*** Opening Source material ***
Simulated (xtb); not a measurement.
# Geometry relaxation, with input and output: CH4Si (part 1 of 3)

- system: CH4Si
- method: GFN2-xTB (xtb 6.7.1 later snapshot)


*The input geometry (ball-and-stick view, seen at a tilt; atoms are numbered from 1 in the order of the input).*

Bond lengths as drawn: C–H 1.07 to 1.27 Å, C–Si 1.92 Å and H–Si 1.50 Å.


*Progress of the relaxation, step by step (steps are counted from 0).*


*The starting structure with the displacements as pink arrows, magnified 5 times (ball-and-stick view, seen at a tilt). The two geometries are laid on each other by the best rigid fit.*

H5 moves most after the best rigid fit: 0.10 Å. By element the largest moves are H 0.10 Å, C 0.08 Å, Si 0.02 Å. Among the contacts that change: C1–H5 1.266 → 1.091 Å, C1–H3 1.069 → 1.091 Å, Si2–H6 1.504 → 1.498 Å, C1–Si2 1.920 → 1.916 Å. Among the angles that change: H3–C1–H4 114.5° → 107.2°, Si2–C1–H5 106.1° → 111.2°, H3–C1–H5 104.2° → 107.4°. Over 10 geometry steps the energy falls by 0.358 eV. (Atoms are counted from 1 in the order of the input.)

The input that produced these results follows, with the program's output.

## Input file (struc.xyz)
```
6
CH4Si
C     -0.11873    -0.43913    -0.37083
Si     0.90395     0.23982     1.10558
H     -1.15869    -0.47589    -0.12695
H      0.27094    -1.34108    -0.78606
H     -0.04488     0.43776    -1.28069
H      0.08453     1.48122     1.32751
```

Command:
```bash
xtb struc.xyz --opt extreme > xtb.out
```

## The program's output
*** Closing Source material ***

Work instruction — Copy the entries above exactly, but only from the line holding "counted from 0).*" through the line holding "best rigid fit.*", both included.

Exercise output —
*Progress of the relaxation, step by step (steps are counted from 0).*


*The starting structure with the displacements as pink arrows, magnified 5 times (ball-and-stick view, seen at a tilt). The two geometries are laid on each other by the best rigid fit.*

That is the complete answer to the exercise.